=== ACTIVITY ===
Each line below has to be set down again exactly.

=== INFORMATION SHOWN ===
········
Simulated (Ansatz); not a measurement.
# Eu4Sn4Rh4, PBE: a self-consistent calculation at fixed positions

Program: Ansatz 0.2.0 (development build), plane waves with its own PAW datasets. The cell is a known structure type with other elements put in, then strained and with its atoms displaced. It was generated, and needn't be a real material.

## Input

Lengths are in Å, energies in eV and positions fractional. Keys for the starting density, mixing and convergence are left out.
········

=== EXERCISE RESPONSE ===
Simulated (Ansatz); not a measurement.
# Eu4Sn4Rh4, PBE: a self-consistent calculation at fixed positions

Program: Ansatz 0.2.0 (development build), plane waves with its own PAW datasets. The cell is a known structure type with other elements put in, then strained and with its atoms displaced. It was generated, and needn't be a real material.

## Input

Lengths are in Å, energies in eV and positions fractional. Keys for the starting density, mixing and convergence are left out.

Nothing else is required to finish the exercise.